» Assigned task:
An exact transcription of all the data is required.

Record extracts Start Marker
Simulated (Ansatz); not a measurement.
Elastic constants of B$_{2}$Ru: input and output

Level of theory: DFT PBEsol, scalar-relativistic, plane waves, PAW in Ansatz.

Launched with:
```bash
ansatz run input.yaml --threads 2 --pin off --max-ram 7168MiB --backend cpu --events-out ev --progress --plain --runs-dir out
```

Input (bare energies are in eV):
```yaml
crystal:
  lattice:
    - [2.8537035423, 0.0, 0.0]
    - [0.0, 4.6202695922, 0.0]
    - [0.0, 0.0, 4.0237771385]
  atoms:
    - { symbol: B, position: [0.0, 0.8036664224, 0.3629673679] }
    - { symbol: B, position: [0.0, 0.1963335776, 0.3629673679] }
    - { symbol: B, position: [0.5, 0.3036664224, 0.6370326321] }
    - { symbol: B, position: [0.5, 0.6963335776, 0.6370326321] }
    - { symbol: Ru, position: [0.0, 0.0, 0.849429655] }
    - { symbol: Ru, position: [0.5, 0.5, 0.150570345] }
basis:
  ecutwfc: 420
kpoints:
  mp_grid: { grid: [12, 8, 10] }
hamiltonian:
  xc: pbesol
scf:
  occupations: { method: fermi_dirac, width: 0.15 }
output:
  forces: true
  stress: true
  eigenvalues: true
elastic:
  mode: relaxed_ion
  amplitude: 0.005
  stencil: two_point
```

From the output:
Record extracts End Marker

» Response area:
Simulated (Ansatz); not a measurement.
Elastic constants of B$_{2}$Ru: input and output

Level of theory: DFT PBEsol, scalar-relativistic, plane waves, PAW in Ansatz.

Launched with:
```bash
ansatz run input.yaml --threads 2 --pin off --max-ram 7168MiB --backend cpu --events-out ev --progress --plain --runs-dir out
```

Input (bare energies are in eV):
```yaml
crystal:
  lattice:
    - [2.8537035423, 0.0, 0.0]
    - [0.0, 4.6202695922, 0.0]
    - [0.0, 0.0, 4.0237771385]
  atoms:
    - { symbol: B, position: [0.0, 0.8036664224, 0.3629673679] }
    - { symbol: B, position: [0.0, 0.1963335776, 0.3629673679] }
    - { symbol: B, position: [0.5, 0.3036664224, 0.6370326321] }
    - { symbol: B, position: [0.5, 0.6963335776, 0.6370326321] }
    - { symbol: Ru, position: [0.0, 0.0, 0.849429655] }
    - { symbol: Ru, position: [0.5, 0.5, 0.150570345] }
basis:
  ecutwfc: 420
kpoints:
  mp_grid: { grid: [12, 8, 10] }
hamiltonian:
  xc: pbesol
scf:
  occupations: { method: fermi_dirac, width: 0.15 }
output:
  forces: true
  stress: true
  eigenvalues: true
elastic:
  mode: relaxed_ion
  amplitude: 0.005
  stencil: two_point
```

From the output:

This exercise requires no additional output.